Exercise →
Go to the line in the entries below that holds "A run of Ansatz" and repeat exactly from there through the line that holds "Problem. How long", inclusive.

Dataset extract →
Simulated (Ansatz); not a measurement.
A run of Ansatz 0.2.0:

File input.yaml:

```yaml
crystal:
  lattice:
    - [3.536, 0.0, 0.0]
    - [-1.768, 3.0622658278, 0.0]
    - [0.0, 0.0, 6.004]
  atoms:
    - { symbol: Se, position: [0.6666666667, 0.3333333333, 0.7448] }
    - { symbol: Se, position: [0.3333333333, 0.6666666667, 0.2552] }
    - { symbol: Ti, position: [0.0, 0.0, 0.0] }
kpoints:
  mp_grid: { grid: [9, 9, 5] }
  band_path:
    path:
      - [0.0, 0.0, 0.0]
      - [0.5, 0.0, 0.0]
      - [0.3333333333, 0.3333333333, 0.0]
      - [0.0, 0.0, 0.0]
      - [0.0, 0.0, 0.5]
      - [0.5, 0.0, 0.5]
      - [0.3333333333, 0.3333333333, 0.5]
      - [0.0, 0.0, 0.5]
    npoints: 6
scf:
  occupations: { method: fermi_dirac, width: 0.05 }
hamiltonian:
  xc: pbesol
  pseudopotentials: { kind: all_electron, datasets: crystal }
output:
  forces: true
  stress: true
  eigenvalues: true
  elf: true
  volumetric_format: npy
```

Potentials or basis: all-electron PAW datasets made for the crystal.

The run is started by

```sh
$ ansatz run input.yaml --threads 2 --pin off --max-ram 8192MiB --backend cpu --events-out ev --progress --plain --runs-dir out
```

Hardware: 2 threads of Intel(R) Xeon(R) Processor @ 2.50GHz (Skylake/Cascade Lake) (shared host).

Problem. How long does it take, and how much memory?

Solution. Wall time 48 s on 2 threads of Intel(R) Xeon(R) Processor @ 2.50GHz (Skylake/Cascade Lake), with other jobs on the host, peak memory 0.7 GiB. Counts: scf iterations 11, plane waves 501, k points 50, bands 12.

Result →
A run of Ansatz 0.2.0:

File input.yaml:

```yaml
crystal:
  lattice:
    - [3.536, 0.0, 0.0]
    - [-1.768, 3.0622658278, 0.0]
    - [0.0, 0.0, 6.004]
  atoms:
    - { symbol: Se, position: [0.6666666667, 0.3333333333, 0.7448] }
    - { symbol: Se, position: [0.3333333333, 0.6666666667, 0.2552] }
    - { symbol: Ti, position: [0.0, 0.0, 0.0] }
kpoints:
  mp_grid: { grid: [9, 9, 5] }
  band_path:
    path:
      - [0.0, 0.0, 0.0]
      - [0.5, 0.0, 0.0]
      - [0.3333333333, 0.3333333333, 0.0]
      - [0.0, 0.0, 0.0]
      - [0.0, 0.0, 0.5]
      - [0.5, 0.0, 0.5]
      - [0.3333333333, 0.3333333333, 0.5]
      - [0.0, 0.0, 0.5]
    npoints: 6
scf:
  occupations: { method: fermi_dirac, width: 0.05 }
hamiltonian:
  xc: pbesol
  pseudopotentials: { kind: all_electron, datasets: crystal }
output:
  forces: true
  stress: true
  eigenvalues: true
  elf: true
  volumetric_format: npy
```

Potentials or basis: all-electron PAW datasets made for the crystal.

The run is started by

```sh
$ ansatz run input.yaml --threads 2 --pin off --max-ram 8192MiB --backend cpu --events-out ev --progress --plain --runs-dir out
```

Hardware: 2 threads of Intel(R) Xeon(R) Processor @ 2.50GHz (Skylake/Cascade Lake) (shared host).

Problem. How long does it take, and how much memory?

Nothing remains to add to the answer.